> **INFORMATION PROVIDED**:
────────────────────────────────────────
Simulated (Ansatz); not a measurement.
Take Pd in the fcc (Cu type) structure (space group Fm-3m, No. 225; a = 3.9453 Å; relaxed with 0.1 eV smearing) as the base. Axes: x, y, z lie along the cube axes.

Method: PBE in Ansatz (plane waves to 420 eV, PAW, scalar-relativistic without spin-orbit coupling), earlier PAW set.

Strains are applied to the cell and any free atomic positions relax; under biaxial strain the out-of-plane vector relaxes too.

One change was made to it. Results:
────────────────────────────────────────

> **ASSIGNMENT**: Word for word, write out the entries above again.

> **YOUR RESPONSE**:
Simulated (Ansatz); not a measurement.
Take Pd in the fcc (Cu type) structure (space group Fm-3m, No. 225; a = 3.9453 Å; relaxed with 0.1 eV smearing) as the base. Axes: x, y, z lie along the cube axes.

Method: PBE in Ansatz (plane waves to 420 eV, PAW, scalar-relativistic without spin-orbit coupling), earlier PAW set.

Strains are applied to the cell and any free atomic positions relax; under biaxial strain the out-of-plane vector relaxes too.

One change was made to it. Results:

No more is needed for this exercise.